> Work item: Start with the first line of the data and end with the line that holds "The structure, seen"; write out each one exactly.

● ● ● ●

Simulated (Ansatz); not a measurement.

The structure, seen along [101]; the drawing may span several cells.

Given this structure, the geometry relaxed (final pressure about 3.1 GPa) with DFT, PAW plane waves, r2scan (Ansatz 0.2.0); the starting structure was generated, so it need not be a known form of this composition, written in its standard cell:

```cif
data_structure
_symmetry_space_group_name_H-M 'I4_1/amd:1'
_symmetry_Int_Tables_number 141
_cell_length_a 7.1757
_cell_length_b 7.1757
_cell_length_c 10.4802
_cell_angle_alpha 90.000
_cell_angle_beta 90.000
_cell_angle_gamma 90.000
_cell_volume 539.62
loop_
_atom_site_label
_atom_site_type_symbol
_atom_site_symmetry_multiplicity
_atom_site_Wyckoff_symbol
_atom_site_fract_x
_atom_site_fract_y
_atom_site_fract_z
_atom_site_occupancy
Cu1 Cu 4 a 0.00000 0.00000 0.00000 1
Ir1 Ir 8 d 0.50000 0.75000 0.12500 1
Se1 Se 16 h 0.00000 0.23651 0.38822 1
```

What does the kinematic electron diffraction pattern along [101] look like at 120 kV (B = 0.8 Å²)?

● ● ● ●

> Exercise response:
Simulated (Ansatz); not a measurement.

The structure, seen along [101]; the drawing may span several cells.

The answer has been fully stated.